######

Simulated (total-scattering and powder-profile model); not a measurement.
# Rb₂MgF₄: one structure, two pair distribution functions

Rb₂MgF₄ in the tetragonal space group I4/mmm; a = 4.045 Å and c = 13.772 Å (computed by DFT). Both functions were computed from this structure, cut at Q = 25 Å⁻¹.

######

Assigned task =>
Emit the full listing verbatim.

Task output =>
Simulated (total-scattering and powder-profile model); not a measurement.
# Rb₂MgF₄: one structure, two pair distribution functions

Rb₂MgF₄ in the tetragonal space group I4/mmm; a = 4.045 Å and c = 13.772 Å (computed by DFT). Both functions were computed from this structure, cut at Q = 25 Å⁻¹.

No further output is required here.